Nothing may be changed. Give the entries below again exactly.

#### [Listed entries]
★ ★ ★ ★ ★

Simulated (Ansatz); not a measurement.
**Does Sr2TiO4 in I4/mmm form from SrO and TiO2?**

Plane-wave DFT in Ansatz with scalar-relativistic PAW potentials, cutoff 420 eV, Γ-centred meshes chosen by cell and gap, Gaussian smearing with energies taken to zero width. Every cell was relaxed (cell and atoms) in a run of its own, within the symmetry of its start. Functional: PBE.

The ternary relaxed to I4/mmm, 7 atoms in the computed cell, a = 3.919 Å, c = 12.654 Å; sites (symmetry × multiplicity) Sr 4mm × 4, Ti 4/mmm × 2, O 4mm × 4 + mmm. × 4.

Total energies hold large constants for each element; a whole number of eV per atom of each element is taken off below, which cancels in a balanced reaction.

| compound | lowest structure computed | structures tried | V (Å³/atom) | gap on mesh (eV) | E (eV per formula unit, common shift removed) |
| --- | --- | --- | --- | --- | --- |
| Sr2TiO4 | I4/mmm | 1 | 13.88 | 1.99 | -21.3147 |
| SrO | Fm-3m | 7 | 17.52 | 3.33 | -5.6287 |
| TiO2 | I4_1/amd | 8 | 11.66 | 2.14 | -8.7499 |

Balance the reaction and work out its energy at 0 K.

★ ★ ★ ★ ★

#### [Task answer]
Simulated (Ansatz); not a measurement.
**Does Sr2TiO4 in I4/mmm form from SrO and TiO2?**

Plane-wave DFT in Ansatz with scalar-relativistic PAW potentials, cutoff 420 eV, Γ-centred meshes chosen by cell and gap, Gaussian smearing with energies taken to zero width. Every cell was relaxed (cell and atoms) in a run of its own, within the symmetry of its start. Functional: PBE.

The ternary relaxed to I4/mmm, 7 atoms in the computed cell, a = 3.919 Å, c = 12.654 Å; sites (symmetry × multiplicity) Sr 4mm × 4, Ti 4/mmm × 2, O 4mm × 4 + mmm. × 4.

Total energies hold large constants for each element; a whole number of eV per atom of each element is taken off below, which cancels in a balanced reaction.

| compound | lowest structure computed | structures tried | V (Å³/atom) | gap on mesh (eV) | E (eV per formula unit, common shift removed) |
| --- | --- | --- | --- | --- | --- |
| Sr2TiO4 | I4/mmm | 1 | 13.88 | 1.99 | -21.3147 |
| SrO | Fm-3m | 7 | 17.52 | 3.33 | -5.6287 |
| TiO2 | I4_1/amd | 8 | 11.66 | 2.14 | -8.7499 |

Balance the reaction and work out its energy at 0 K.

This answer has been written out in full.